━━ Recorded information

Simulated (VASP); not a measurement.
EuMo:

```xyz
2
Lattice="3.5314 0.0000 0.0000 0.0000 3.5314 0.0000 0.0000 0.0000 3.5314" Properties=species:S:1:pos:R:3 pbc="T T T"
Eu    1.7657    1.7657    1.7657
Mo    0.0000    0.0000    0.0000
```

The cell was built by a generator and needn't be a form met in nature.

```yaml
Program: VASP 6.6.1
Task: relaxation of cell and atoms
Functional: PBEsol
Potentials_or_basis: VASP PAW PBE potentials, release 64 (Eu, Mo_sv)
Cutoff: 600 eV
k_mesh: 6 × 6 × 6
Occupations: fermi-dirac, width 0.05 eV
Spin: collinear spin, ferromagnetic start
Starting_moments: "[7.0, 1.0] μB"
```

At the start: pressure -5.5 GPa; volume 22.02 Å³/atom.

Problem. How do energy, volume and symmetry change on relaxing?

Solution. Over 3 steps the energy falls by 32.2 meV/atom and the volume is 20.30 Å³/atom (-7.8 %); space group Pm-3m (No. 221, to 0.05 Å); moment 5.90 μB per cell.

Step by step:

━━━━

Please give back, exactly as it stands above, the stretch from the line with "The cell was" through the line with "Problem. How do", and no line outside it.

The cell was built by a generator and needn't be a form met in nature.

```yaml
Program: VASP 6.6.1
Task: relaxation of cell and atoms
Functional: PBEsol
Potentials_or_basis: VASP PAW PBE potentials, release 64 (Eu, Mo_sv)
Cutoff: 600 eV
k_mesh: 6 × 6 × 6
Occupations: fermi-dirac, width 0.05 eV
Spin: collinear spin, ferromagnetic start
Starting_moments: "[7.0, 1.0] μB"
```

At the start: pressure -5.5 GPa; volume 22.02 Å³/atom.

Problem. How do energy, volume and symmetry change on relaxing?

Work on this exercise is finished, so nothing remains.